-- INPUT DATA --
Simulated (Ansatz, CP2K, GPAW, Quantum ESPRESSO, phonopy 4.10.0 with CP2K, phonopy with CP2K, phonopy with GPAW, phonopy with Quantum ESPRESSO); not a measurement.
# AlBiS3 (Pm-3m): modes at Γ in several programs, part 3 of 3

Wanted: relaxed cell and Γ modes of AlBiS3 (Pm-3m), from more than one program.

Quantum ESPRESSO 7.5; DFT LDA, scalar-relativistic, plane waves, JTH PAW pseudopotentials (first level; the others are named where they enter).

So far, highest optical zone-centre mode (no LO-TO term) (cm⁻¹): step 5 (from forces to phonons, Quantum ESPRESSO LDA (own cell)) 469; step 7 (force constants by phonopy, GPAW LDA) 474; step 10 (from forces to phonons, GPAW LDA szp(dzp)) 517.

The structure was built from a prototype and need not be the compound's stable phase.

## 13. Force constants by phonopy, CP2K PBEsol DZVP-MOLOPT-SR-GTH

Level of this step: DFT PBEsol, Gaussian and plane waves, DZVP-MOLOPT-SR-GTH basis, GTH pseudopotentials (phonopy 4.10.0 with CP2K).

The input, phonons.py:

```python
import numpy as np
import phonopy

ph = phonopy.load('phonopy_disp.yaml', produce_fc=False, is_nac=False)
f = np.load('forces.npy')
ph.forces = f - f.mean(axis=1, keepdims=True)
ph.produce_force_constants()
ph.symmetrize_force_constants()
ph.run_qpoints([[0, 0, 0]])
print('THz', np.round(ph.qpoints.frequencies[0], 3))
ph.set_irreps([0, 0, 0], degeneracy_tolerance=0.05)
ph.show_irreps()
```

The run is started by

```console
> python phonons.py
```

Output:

-- ASSIGNED TASK --
Each line from the top of the listing down to and including the one containing "Wanted: relaxed cell" should be transcribed exactly; nothing else is to be output.

-- EXERCISE RESULT --
Simulated (Ansatz, CP2K, GPAW, Quantum ESPRESSO, phonopy 4.10.0 with CP2K, phonopy with CP2K, phonopy with GPAW, phonopy with Quantum ESPRESSO); not a measurement.
# AlBiS3 (Pm-3m): modes at Γ in several programs, part 3 of 3

Wanted: relaxed cell and Γ modes of AlBiS3 (Pm-3m), from more than one program.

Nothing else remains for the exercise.